*** Opening Record set ***

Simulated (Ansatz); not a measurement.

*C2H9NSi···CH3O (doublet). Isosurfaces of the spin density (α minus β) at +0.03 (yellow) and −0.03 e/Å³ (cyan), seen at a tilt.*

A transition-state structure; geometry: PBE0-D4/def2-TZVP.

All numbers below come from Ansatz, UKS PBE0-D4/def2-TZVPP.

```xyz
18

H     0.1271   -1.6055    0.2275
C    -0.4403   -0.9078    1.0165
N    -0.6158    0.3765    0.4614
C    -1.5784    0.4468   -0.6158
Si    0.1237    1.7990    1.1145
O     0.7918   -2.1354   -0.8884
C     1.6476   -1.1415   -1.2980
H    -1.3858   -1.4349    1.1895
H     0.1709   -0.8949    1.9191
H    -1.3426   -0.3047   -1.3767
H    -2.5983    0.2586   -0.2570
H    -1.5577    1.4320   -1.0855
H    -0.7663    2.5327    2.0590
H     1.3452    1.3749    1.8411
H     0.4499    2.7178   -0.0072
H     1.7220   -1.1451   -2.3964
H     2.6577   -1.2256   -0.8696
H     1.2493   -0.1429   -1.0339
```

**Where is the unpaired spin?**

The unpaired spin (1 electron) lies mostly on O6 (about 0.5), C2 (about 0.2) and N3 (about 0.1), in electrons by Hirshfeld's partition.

*** Closing Record set ***

◆ **Required action**
In this exercise, copy only the lines from the opening line of the material through the line where "the unpaired spin?**" appears.

◆ **Response area**
Simulated (Ansatz); not a measurement.

*C2H9NSi···CH3O (doublet). Isosurfaces of the spin density (α minus β) at +0.03 (yellow) and −0.03 e/Å³ (cyan), seen at a tilt.*

A transition-state structure; geometry: PBE0-D4/def2-TZVP.

All numbers below come from Ansatz, UKS PBE0-D4/def2-TZVPP.

```xyz
18

H     0.1271   -1.6055    0.2275
C    -0.4403   -0.9078    1.0165
N    -0.6158    0.3765    0.4614
C    -1.5784    0.4468   -0.6158
Si    0.1237    1.7990    1.1145
O     0.7918   -2.1354   -0.8884
C     1.6476   -1.1415   -1.2980
H    -1.3858   -1.4349    1.1895
H     0.1709   -0.8949    1.9191
H    -1.3426   -0.3047   -1.3767
H    -2.5983    0.2586   -0.2570
H    -1.5577    1.4320   -1.0855
H    -0.7663    2.5327    2.0590
H     1.3452    1.3749    1.8411
H     0.4499    2.7178   -0.0072
H     1.7220   -1.1451   -2.3964
H     2.6577   -1.2256   -0.8696
H     1.2493   -0.1429   -1.0339
```

**Where is the unpaired spin?**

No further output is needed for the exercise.